-- -- --

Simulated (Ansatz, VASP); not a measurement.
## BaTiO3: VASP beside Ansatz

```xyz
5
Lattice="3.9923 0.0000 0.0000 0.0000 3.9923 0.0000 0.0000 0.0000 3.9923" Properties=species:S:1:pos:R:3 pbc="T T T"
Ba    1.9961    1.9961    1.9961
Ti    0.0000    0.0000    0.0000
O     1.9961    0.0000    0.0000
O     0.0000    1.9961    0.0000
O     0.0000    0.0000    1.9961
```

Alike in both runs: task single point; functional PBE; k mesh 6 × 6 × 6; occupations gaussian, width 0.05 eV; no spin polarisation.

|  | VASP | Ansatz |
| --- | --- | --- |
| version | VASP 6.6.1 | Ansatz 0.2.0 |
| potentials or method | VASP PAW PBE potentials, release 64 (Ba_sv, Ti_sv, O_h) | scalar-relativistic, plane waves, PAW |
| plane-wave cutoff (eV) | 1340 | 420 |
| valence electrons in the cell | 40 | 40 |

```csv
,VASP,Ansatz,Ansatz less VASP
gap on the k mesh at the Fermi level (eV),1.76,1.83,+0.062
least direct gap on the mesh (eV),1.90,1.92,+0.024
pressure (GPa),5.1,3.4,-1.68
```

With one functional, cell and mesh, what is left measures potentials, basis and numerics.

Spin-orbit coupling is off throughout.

-- -- --

- [Brief]:
Restate every record word for word.

- [Your solution]:
Simulated (Ansatz, VASP); not a measurement.
## BaTiO3: VASP beside Ansatz

```xyz
5
Lattice="3.9923 0.0000 0.0000 0.0000 3.9923 0.0000 0.0000 0.0000 3.9923" Properties=species:S:1:pos:R:3 pbc="T T T"
Ba    1.9961    1.9961    1.9961
Ti    0.0000    0.0000    0.0000
O     1.9961    0.0000    0.0000
O     0.0000    1.9961    0.0000
O     0.0000    0.0000    1.9961
```

Alike in both runs: task single point; functional PBE; k mesh 6 × 6 × 6; occupations gaussian, width 0.05 eV; no spin polarisation.

|  | VASP | Ansatz |
| --- | --- | --- |
| version | VASP 6.6.1 | Ansatz 0.2.0 |
| potentials or method | VASP PAW PBE potentials, release 64 (Ba_sv, Ti_sv, O_h) | scalar-relativistic, plane waves, PAW |
| plane-wave cutoff (eV) | 1340 | 420 |
| valence electrons in the cell | 40 | 40 |

```csv
,VASP,Ansatz,Ansatz less VASP
gap on the k mesh at the Fermi level (eV),1.76,1.83,+0.062
least direct gap on the mesh (eV),1.90,1.92,+0.024
pressure (GPa),5.1,3.4,-1.68
```

With one functional, cell and mesh, what is left measures potentials, basis and numerics.

Spin-orbit coupling is off throughout.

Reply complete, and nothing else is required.